■ Data under study
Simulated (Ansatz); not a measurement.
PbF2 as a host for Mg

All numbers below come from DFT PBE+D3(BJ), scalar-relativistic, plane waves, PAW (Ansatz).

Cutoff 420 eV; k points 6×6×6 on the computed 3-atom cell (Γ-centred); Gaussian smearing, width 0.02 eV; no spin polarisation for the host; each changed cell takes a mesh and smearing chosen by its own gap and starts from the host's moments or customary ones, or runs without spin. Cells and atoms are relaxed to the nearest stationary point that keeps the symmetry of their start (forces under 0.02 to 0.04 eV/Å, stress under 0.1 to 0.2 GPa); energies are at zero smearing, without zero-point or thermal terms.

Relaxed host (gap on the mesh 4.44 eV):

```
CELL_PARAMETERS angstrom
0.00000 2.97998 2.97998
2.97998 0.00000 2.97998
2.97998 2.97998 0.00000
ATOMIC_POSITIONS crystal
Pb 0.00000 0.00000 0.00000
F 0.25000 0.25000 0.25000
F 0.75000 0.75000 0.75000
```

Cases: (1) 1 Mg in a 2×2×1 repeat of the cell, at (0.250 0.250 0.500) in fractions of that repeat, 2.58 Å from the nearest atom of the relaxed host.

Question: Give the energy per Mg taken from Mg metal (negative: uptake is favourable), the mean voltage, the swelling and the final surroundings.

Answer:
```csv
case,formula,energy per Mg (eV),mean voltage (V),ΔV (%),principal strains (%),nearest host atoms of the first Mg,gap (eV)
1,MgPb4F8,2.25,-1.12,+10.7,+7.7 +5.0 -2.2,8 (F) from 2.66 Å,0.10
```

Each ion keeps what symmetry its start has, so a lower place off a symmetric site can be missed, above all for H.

■ Work order
Write out exactly, please, the lines beginning at the start of the material and ending with the line that holds "All numbers below", both included.

■ Result
Simulated (Ansatz); not a measurement.
PbF2 as a host for Mg

All numbers below come from DFT PBE+D3(BJ), scalar-relativistic, plane waves, PAW (Ansatz).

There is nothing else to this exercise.